*ASSIGNMENT*.
If a line comes after the one containing "Match the spectrum to a structure.", leave it out; copy every line before it, and that line too, exactly as written, starting from the first line of the entries.

--------------------------------

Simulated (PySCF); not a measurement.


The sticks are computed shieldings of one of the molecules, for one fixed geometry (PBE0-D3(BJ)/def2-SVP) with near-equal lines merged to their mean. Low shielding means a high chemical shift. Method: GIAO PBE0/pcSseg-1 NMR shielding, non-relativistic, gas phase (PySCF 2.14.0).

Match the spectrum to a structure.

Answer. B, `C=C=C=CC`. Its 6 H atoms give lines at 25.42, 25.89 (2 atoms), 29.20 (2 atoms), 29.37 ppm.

--------------------------------

*TASK ANSWER*.
Simulated (PySCF); not a measurement.


The sticks are computed shieldings of one of the molecules, for one fixed geometry (PBE0-D3(BJ)/def2-SVP) with near-equal lines merged to their mean. Low shielding means a high chemical shift. Method: GIAO PBE0/pcSseg-1 NMR shielding, non-relativistic, gas phase (PySCF 2.14.0).

Match the spectrum to a structure.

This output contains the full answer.